Dataset START
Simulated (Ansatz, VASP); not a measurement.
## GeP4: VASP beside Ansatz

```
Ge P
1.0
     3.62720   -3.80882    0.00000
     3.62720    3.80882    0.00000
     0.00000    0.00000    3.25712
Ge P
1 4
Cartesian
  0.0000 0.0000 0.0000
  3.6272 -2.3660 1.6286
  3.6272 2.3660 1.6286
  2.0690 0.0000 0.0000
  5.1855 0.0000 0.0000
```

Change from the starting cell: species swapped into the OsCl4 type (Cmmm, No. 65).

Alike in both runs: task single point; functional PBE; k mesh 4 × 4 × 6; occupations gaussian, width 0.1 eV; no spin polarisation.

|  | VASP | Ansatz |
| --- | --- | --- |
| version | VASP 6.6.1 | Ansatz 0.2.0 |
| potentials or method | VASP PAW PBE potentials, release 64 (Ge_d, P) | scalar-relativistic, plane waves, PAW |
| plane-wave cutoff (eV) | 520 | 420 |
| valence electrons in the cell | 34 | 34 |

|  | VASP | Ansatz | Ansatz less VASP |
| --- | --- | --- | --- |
Dataset END

All of the material, start to finish, should be retyped exactly.

Simulated (Ansatz, VASP); not a measurement.
## GeP4: VASP beside Ansatz

```
Ge P
1.0
     3.62720   -3.80882    0.00000
     3.62720    3.80882    0.00000
     0.00000    0.00000    3.25712
Ge P
1 4
Cartesian
  0.0000 0.0000 0.0000
  3.6272 -2.3660 1.6286
  3.6272 2.3660 1.6286
  2.0690 0.0000 0.0000
  5.1855 0.0000 0.0000
```

Change from the starting cell: species swapped into the OsCl4 type (Cmmm, No. 65).

Alike in both runs: task single point; functional PBE; k mesh 4 × 4 × 6; occupations gaussian, width 0.1 eV; no spin polarisation.

|  | VASP | Ansatz |
| --- | --- | --- |
| version | VASP 6.6.1 | Ansatz 0.2.0 |
| potentials or method | VASP PAW PBE potentials, release 64 (Ge_d, P) | scalar-relativistic, plane waves, PAW |
| plane-wave cutoff (eV) | 520 | 420 |
| valence electrons in the cell | 34 | 34 |

|  | VASP | Ansatz | Ansatz less VASP |
| --- | --- | --- | --- |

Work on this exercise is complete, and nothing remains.